## Extracted data
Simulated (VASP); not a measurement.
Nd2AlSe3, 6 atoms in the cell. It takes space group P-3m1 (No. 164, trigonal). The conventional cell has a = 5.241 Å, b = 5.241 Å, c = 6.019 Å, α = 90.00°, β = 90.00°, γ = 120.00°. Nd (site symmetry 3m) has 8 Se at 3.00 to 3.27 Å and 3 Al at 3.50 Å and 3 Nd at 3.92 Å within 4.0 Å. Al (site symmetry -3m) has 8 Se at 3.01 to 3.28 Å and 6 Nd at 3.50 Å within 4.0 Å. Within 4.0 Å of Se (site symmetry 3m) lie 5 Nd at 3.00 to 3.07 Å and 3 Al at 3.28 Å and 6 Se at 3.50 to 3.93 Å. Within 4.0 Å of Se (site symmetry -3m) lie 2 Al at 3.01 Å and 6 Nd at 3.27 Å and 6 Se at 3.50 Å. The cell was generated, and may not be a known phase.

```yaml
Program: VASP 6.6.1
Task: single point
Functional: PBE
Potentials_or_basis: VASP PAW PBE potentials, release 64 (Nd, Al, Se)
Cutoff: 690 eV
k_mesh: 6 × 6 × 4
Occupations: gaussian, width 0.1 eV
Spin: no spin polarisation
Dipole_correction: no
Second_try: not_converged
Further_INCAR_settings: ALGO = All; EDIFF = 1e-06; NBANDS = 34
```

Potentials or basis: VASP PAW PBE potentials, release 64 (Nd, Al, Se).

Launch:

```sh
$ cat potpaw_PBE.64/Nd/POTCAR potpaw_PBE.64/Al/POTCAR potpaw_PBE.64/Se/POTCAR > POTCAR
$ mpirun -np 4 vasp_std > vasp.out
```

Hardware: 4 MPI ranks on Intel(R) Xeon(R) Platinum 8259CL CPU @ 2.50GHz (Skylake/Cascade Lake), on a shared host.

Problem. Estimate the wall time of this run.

## Action item
Lines to set down from above: the line with "Potentials or basis: VASP", the line with "Hardware: 4 MPI", and every line between, each exactly as written.

## Exercise output
Potentials or basis: VASP PAW PBE potentials, release 64 (Nd, Al, Se).

Launch:

```sh
$ cat potpaw_PBE.64/Nd/POTCAR potpaw_PBE.64/Al/POTCAR potpaw_PBE.64/Se/POTCAR > POTCAR
$ mpirun -np 4 vasp_std > vasp.out
```

Hardware: 4 MPI ranks on Intel(R) Xeon(R) Platinum 8259CL CPU @ 2.50GHz (Skylake/Cascade Lake), on a shared host.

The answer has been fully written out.